*** Opening GIVEN DATA ***

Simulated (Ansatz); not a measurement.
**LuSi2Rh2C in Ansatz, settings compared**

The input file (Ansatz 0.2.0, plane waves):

*** Closing GIVEN DATA ***

» **BRIEF**
Would you return all of the data exactly as it stands above?

» **EXERCISE OUTPUT**
Simulated (Ansatz); not a measurement.
**LuSi2Rh2C in Ansatz, settings compared**

The input file (Ansatz 0.2.0, plane waves):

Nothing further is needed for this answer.